• _WORK INSTRUCTION_: Output every line from the beginning of the records through the line that contains "Q: What follows", exactly as it appears.

=== Section Start ===

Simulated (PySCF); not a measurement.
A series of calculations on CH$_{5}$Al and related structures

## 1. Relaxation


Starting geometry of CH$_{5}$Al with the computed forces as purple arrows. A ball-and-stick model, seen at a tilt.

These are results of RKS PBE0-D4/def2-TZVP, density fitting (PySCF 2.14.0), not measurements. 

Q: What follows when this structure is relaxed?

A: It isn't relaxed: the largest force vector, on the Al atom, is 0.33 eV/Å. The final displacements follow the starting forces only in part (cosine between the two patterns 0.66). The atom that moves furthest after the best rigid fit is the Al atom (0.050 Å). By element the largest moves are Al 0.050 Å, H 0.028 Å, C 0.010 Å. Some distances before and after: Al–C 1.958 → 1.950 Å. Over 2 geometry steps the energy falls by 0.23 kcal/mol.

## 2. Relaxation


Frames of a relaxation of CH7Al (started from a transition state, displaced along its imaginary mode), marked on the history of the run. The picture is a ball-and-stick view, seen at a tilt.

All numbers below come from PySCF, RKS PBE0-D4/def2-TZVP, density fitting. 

=== Section End ===

• _RESULT_:
Simulated (PySCF); not a measurement.
A series of calculations on CH$_{5}$Al and related structures

## 1. Relaxation


Starting geometry of CH$_{5}$Al with the computed forces as purple arrows. A ball-and-stick model, seen at a tilt.

These are results of RKS PBE0-D4/def2-TZVP, density fitting (PySCF 2.14.0), not measurements. 

Q: What follows when this structure is relaxed?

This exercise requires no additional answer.